# [ACTION ITEM]
A set of records appears below. Print them all, word for word.

# [LISTED RECORDS]
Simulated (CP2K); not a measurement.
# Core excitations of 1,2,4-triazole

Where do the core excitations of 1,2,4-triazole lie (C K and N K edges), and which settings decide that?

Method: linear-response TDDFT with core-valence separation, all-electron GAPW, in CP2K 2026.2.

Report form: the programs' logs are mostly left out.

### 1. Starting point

# [TASK SOLUTION]
Simulated (CP2K); not a measurement.
# Core excitations of 1,2,4-triazole

Where do the core excitations of 1,2,4-triazole lie (C K and N K edges), and which settings decide that?

Method: linear-response TDDFT with core-valence separation, all-electron GAPW, in CP2K 2026.2.

Report form: the programs' logs are mostly left out.

### 1. Starting point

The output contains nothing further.